ACTIVITY
Produce the records below again, word for word, but stop after the line that contains "So far. Step".

GIVEN RECORDS
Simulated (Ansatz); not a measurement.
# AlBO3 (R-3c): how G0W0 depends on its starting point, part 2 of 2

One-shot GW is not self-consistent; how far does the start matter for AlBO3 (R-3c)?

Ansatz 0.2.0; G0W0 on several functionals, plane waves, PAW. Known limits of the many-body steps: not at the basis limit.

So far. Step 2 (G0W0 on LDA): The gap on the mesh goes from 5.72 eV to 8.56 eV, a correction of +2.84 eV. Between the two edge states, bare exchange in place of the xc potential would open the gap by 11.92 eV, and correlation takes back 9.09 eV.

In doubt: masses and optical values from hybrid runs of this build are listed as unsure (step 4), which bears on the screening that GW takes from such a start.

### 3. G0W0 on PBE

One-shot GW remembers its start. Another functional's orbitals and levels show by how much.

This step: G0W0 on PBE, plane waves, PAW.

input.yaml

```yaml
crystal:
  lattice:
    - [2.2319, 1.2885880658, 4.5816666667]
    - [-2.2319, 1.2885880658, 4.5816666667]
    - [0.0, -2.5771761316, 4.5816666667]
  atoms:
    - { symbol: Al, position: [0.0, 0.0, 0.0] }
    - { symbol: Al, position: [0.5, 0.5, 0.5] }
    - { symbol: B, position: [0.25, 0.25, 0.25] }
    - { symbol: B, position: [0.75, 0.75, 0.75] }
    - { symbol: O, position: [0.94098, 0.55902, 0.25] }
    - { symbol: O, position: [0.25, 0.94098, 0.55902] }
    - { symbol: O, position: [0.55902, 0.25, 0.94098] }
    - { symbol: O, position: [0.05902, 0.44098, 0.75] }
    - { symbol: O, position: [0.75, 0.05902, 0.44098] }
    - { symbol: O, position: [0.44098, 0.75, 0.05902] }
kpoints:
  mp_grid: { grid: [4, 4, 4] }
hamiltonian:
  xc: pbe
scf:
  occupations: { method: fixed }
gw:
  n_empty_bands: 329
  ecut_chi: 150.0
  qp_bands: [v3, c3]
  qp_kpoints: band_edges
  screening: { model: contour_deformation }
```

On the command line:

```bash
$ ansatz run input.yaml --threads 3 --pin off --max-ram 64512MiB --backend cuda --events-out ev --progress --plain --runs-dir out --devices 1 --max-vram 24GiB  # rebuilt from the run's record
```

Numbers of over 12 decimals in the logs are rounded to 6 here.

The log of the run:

RESPONSE BOX
Simulated (Ansatz); not a measurement.
# AlBO3 (R-3c): how G0W0 depends on its starting point, part 2 of 2

One-shot GW is not self-consistent; how far does the start matter for AlBO3 (R-3c)?

Ansatz 0.2.0; G0W0 on several functionals, plane waves, PAW. Known limits of the many-body steps: not at the basis limit.

So far. Step 2 (G0W0 on LDA): The gap on the mesh goes from 5.72 eV to 8.56 eV, a correction of +2.84 eV. Between the two edge states, bare exchange in place of the xc potential would open the gap by 11.92 eV, and correlation takes back 9.09 eV.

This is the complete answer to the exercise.